**Information given**
*** Begin section ***
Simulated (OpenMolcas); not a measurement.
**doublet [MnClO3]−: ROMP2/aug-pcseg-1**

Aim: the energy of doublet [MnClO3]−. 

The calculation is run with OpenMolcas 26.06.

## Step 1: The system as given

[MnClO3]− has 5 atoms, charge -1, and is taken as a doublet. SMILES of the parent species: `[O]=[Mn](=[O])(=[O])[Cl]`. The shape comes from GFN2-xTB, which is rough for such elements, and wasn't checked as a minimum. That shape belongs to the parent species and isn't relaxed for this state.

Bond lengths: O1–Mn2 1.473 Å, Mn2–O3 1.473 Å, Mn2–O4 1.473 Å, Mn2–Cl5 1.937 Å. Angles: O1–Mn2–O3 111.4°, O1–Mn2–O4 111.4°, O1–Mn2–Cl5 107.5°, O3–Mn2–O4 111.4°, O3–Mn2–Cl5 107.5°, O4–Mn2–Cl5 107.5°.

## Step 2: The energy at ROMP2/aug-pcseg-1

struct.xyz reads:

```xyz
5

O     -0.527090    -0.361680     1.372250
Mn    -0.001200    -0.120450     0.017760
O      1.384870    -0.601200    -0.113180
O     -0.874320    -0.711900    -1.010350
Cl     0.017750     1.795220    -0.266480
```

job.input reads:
*** End section ***

**Activity**
Reproduce every record above exactly.

**Answer section**
Simulated (OpenMolcas); not a measurement.
**doublet [MnClO3]−: ROMP2/aug-pcseg-1**

Aim: the energy of doublet [MnClO3]−. 

The calculation is run with OpenMolcas 26.06.

## Step 1: The system as given

[MnClO3]− has 5 atoms, charge -1, and is taken as a doublet. SMILES of the parent species: `[O]=[Mn](=[O])(=[O])[Cl]`. The shape comes from GFN2-xTB, which is rough for such elements, and wasn't checked as a minimum. That shape belongs to the parent species and isn't relaxed for this state.

Bond lengths: O1–Mn2 1.473 Å, Mn2–O3 1.473 Å, Mn2–O4 1.473 Å, Mn2–Cl5 1.937 Å. Angles: O1–Mn2–O3 111.4°, O1–Mn2–O4 111.4°, O1–Mn2–Cl5 107.5°, O3–Mn2–O4 111.4°, O3–Mn2–Cl5 107.5°, O4–Mn2–Cl5 107.5°.

## Step 2: The energy at ROMP2/aug-pcseg-1

struct.xyz reads:

```xyz
5

O     -0.527090    -0.361680     1.372250
Mn    -0.001200    -0.120450     0.017760
O      1.384870    -0.601200    -0.113180
O     -0.874320    -0.711900    -1.010350
Cl     0.017750     1.795220    -0.266480
```

job.input reads:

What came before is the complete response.